● **Data under study**:
= = =
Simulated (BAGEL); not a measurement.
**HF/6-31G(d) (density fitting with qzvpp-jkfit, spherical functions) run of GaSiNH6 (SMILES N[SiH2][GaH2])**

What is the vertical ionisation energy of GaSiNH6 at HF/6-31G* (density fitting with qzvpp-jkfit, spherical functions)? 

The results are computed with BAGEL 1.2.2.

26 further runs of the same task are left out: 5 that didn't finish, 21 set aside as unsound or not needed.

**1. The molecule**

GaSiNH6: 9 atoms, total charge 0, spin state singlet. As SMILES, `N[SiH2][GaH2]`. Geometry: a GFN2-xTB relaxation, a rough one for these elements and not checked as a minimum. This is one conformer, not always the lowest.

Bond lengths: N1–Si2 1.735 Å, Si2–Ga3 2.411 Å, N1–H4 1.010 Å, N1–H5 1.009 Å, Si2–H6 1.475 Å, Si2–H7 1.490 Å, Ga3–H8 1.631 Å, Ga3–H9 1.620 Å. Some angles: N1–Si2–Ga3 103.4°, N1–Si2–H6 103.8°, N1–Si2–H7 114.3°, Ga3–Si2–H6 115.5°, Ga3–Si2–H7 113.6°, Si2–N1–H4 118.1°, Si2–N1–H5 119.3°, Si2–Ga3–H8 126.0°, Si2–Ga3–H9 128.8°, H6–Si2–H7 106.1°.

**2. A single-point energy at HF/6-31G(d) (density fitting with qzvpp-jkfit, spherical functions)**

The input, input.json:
= = =

Restate, word for word and with nothing added, the lines from the first line of the listing through the one where "GaSiNH6: 9 atoms, total" stands.

Simulated (BAGEL); not a measurement.
**HF/6-31G(d) (density fitting with qzvpp-jkfit, spherical functions) run of GaSiNH6 (SMILES N[SiH2][GaH2])**

What is the vertical ionisation energy of GaSiNH6 at HF/6-31G* (density fitting with qzvpp-jkfit, spherical functions)? 

The results are computed with BAGEL 1.2.2.

26 further runs of the same task are left out: 5 that didn't finish, 21 set aside as unsound or not needed.

**1. The molecule**

GaSiNH6: 9 atoms, total charge 0, spin state singlet. As SMILES, `N[SiH2][GaH2]`. Geometry: a GFN2-xTB relaxation, a rough one for these elements and not checked as a minimum. This is one conformer, not always the lowest.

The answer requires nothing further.